ASSIGNMENT
The answer must be the full listing, reproduced word for word.

SUPPLIED DATA
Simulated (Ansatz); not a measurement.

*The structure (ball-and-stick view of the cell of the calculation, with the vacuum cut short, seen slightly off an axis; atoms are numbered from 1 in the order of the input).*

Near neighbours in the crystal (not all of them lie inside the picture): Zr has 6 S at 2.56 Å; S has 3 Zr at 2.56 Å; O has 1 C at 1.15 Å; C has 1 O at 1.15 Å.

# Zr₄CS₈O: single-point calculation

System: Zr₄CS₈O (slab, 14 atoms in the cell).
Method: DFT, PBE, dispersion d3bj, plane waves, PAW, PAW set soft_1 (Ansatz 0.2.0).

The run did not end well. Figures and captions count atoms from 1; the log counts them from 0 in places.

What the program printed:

TASK RESULT
Simulated (Ansatz); not a measurement.

*The structure (ball-and-stick view of the cell of the calculation, with the vacuum cut short, seen slightly off an axis; atoms are numbered from 1 in the order of the input).*

Near neighbours in the crystal (not all of them lie inside the picture): Zr has 6 S at 2.56 Å; S has 3 Zr at 2.56 Å; O has 1 C at 1.15 Å; C has 1 O at 1.15 Å.

# Zr₄CS₈O: single-point calculation

System: Zr₄CS₈O (slab, 14 atoms in the cell).
Method: DFT, PBE, dispersion d3bj, plane waves, PAW, PAW set soft_1 (Ansatz 0.2.0).

The run did not end well. Figures and captions count atoms from 1; the log counts them from 0 in places.

What the program printed:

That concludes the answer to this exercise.